Supplied material: Begin
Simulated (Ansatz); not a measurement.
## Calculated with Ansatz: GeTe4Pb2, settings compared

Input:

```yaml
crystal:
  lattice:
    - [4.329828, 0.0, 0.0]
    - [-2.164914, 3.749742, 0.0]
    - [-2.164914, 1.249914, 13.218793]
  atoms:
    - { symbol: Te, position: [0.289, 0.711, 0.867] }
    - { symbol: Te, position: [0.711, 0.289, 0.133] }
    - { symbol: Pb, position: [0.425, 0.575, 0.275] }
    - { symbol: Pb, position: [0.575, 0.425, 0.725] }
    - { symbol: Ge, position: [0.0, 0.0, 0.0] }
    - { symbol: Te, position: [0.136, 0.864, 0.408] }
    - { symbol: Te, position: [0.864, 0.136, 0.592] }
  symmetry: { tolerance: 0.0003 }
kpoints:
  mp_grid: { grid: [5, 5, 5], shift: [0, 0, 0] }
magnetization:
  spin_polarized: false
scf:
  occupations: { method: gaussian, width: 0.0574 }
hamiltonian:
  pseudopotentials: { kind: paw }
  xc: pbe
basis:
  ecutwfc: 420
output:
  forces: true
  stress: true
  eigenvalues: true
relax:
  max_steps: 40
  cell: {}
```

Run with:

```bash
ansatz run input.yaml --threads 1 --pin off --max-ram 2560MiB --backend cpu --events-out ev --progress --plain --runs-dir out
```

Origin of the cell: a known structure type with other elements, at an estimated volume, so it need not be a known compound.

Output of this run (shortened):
Supplied material: End

* **Work instruction**
Only the lines from the start of the material through the line containing "Origin of the" belong in the answer, each copied exactly.

* **Exercise answer**
Simulated (Ansatz); not a measurement.
## Calculated with Ansatz: GeTe4Pb2, settings compared

Input:

```yaml
crystal:
  lattice:
    - [4.329828, 0.0, 0.0]
    - [-2.164914, 3.749742, 0.0]
    - [-2.164914, 1.249914, 13.218793]
  atoms:
    - { symbol: Te, position: [0.289, 0.711, 0.867] }
    - { symbol: Te, position: [0.711, 0.289, 0.133] }
    - { symbol: Pb, position: [0.425, 0.575, 0.275] }
    - { symbol: Pb, position: [0.575, 0.425, 0.725] }
    - { symbol: Ge, position: [0.0, 0.0, 0.0] }
    - { symbol: Te, position: [0.136, 0.864, 0.408] }
    - { symbol: Te, position: [0.864, 0.136, 0.592] }
  symmetry: { tolerance: 0.0003 }
kpoints:
  mp_grid: { grid: [5, 5, 5], shift: [0, 0, 0] }
magnetization:
  spin_polarized: false
scf:
  occupations: { method: gaussian, width: 0.0574 }
hamiltonian:
  pseudopotentials: { kind: paw }
  xc: pbe
basis:
  ecutwfc: 420
output:
  forces: true
  stress: true
  eigenvalues: true
relax:
  max_steps: 40
  cell: {}
```

Run with:

```bash
ansatz run input.yaml --threads 1 --pin off --max-ram 2560MiB --backend cpu --events-out ev --progress --plain --runs-dir out
```

Origin of the cell: a known structure type with other elements, at an estimated volume, so it need not be a known compound.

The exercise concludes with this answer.